ACTIVITY >>
The lines below are to be quoted exactly, from the first through the one that contains "# Ga4S6, PBEsol: a".

INFORMATION SUPPLIED >>
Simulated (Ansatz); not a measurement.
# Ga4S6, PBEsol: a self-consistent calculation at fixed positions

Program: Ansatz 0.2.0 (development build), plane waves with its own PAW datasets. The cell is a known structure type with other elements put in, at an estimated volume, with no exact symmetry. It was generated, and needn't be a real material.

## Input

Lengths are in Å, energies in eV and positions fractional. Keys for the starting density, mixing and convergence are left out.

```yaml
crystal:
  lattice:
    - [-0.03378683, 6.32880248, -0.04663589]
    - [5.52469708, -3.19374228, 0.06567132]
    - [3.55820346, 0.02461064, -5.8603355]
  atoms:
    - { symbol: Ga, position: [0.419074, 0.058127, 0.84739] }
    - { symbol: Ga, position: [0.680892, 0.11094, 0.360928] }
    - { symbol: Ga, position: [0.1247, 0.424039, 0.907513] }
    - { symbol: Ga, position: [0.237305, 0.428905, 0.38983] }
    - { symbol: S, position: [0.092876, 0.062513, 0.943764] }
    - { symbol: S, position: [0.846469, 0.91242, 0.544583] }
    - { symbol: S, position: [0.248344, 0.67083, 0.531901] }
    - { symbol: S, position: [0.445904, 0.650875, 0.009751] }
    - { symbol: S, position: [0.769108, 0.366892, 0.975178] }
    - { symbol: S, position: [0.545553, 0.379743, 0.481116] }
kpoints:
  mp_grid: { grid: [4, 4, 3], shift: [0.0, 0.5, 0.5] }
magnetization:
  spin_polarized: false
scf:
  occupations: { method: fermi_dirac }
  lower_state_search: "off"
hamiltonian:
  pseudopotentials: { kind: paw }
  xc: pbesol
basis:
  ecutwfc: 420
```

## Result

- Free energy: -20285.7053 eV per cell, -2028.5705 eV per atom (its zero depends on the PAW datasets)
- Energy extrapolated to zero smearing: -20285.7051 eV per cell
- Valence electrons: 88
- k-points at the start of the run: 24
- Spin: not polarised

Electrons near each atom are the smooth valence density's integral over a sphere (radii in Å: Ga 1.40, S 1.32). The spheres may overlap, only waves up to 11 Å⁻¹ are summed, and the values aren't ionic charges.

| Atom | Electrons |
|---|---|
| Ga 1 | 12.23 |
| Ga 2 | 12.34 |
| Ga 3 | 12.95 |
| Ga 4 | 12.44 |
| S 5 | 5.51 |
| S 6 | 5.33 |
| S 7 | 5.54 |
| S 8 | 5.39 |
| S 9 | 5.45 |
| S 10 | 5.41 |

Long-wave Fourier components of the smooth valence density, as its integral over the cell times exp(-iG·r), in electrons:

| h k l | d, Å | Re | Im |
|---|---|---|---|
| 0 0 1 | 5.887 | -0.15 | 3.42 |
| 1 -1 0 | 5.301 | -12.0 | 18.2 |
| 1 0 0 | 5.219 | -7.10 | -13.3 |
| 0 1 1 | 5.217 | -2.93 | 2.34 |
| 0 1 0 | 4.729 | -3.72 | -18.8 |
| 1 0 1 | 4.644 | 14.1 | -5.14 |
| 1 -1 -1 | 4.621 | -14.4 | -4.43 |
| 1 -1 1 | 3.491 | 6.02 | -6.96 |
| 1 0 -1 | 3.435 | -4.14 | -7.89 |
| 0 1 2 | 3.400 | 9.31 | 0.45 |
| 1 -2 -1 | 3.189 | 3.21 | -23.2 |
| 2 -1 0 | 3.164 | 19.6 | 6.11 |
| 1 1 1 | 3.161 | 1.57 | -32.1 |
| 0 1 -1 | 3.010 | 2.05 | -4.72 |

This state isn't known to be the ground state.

SOLUTION >>
Simulated (Ansatz); not a measurement.
# Ga4S6, PBEsol: a self-consistent calculation at fixed positions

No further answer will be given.